Copy the data exactly. Leave nothing out.

***

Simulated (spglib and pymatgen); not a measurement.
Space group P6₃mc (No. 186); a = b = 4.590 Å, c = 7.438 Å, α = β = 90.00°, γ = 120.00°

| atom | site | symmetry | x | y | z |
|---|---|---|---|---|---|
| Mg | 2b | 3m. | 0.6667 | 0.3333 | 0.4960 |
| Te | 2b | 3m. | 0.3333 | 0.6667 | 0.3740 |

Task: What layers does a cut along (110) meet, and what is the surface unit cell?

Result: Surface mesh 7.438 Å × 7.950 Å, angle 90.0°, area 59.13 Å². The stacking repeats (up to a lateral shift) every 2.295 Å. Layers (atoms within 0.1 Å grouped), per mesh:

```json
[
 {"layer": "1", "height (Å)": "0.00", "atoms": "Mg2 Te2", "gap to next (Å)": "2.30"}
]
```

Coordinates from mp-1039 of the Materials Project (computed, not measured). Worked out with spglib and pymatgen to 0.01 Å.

***

Written reply
Simulated (spglib and pymatgen); not a measurement.
Space group P6₃mc (No. 186); a = b = 4.590 Å, c = 7.438 Å, α = β = 90.00°, γ = 120.00°

| atom | site | symmetry | x | y | z |
|---|---|---|---|---|---|
| Mg | 2b | 3m. | 0.6667 | 0.3333 | 0.4960 |
| Te | 2b | 3m. | 0.3333 | 0.6667 | 0.3740 |

Task: What layers does a cut along (110) meet, and what is the surface unit cell?

Result: Surface mesh 7.438 Å × 7.950 Å, angle 90.0°, area 59.13 Å². The stacking repeats (up to a lateral shift) every 2.295 Å. Layers (atoms within 0.1 Å grouped), per mesh:

```json
[
 {"layer": "1", "height (Å)": "0.00", "atoms": "Mg2 Te2", "gap to next (Å)": "2.30"}
]
```

Coordinates from mp-1039 of the Materials Project (computed, not measured). Worked out with spglib and pymatgen to 0.01 Å.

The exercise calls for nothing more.